----- DATASET EXTRACT

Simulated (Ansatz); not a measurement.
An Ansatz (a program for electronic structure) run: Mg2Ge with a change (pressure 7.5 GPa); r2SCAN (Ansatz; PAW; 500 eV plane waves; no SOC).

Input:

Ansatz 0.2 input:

----------

Each entry above is to be copied out exactly as written.

TASK SOLUTION>
Simulated (Ansatz); not a measurement.
An Ansatz (a program for electronic structure) run: Mg2Ge with a change (pressure 7.5 GPa); r2SCAN (Ansatz; PAW; 500 eV plane waves; no SOC).

Input:

Ansatz 0.2 input:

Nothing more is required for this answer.